☆ ☆ ☆ ☆ ☆

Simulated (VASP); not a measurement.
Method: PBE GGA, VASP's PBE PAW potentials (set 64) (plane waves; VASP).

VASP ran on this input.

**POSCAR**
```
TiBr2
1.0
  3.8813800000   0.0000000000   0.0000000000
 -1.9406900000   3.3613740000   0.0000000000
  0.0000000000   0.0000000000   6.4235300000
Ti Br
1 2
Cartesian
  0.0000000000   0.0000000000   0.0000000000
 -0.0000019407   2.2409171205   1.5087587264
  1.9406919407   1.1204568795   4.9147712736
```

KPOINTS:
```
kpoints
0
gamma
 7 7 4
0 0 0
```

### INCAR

☆ ☆ ☆ ☆ ☆

Print all the records exactly as written.

Simulated (VASP); not a measurement.
Method: PBE GGA, VASP's PBE PAW potentials (set 64) (plane waves; VASP).

VASP ran on this input.

**POSCAR**
```
TiBr2
1.0
  3.8813800000   0.0000000000   0.0000000000
 -1.9406900000   3.3613740000   0.0000000000
  0.0000000000   0.0000000000   6.4235300000
Ti Br
1 2
Cartesian
  0.0000000000   0.0000000000   0.0000000000
 -0.0000019407   2.2409171205   1.5087587264
  1.9406919407   1.1204568795   4.9147712736
```

KPOINTS:
```
kpoints
0
gamma
 7 7 4
0 0 0
```

### INCAR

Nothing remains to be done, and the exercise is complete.